• **Exercise**: Give again only those lines from the start of the entries through the line holding "## 10. Single", leaving them as they are.

• **Data section**:
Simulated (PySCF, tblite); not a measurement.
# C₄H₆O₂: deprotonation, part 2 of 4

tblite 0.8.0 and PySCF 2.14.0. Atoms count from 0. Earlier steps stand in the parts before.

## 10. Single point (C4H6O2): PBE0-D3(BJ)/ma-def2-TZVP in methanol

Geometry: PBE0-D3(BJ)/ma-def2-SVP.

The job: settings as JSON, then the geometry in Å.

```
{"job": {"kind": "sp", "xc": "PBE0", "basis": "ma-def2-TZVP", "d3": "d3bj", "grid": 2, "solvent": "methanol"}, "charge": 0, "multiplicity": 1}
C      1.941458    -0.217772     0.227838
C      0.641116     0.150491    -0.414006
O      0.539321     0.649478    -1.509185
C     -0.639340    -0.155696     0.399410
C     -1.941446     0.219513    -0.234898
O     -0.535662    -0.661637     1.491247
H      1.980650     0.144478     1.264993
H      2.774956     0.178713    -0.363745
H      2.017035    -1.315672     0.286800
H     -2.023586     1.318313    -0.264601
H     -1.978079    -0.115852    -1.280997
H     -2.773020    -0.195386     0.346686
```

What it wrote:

• **Written response**:
Simulated (PySCF, tblite); not a measurement.
# C₄H₆O₂: deprotonation, part 2 of 4

tblite 0.8.0 and PySCF 2.14.0. Atoms count from 0. Earlier steps stand in the parts before.

## 10. Single point (C4H6O2): PBE0-D3(BJ)/ma-def2-TZVP in methanol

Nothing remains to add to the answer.